» Supplied records:
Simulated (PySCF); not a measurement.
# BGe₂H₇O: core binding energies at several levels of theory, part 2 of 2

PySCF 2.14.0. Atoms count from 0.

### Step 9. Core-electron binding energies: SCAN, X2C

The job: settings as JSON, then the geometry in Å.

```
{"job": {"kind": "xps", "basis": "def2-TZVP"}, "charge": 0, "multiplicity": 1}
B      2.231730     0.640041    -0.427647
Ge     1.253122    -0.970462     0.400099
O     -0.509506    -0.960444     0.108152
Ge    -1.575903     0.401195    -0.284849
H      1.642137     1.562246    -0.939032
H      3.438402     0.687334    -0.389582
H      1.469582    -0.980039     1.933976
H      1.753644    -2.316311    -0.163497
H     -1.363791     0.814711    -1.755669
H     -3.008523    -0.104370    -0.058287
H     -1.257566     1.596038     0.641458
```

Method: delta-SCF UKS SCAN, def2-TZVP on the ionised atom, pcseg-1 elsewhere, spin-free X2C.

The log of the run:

» Work item:
Repeat the data in full, matching each line exactly.

» Written response:
Simulated (PySCF); not a measurement.
# BGe₂H₇O: core binding energies at several levels of theory, part 2 of 2

PySCF 2.14.0. Atoms count from 0.

### Step 9. Core-electron binding energies: SCAN, X2C

The job: settings as JSON, then the geometry in Å.

```
{"job": {"kind": "xps", "basis": "def2-TZVP"}, "charge": 0, "multiplicity": 1}
B      2.231730     0.640041    -0.427647
Ge     1.253122    -0.970462     0.400099
O     -0.509506    -0.960444     0.108152
Ge    -1.575903     0.401195    -0.284849
H      1.642137     1.562246    -0.939032
H      3.438402     0.687334    -0.389582
H      1.469582    -0.980039     1.933976
H      1.753644    -2.316311    -0.163497
H     -1.363791     0.814711    -1.755669
H     -3.008523    -0.104370    -0.058287
H     -1.257566     1.596038     0.641458
```

Method: delta-SCF UKS SCAN, def2-TZVP on the ionised atom, pcseg-1 elsewhere, spin-free X2C.

The log of the run:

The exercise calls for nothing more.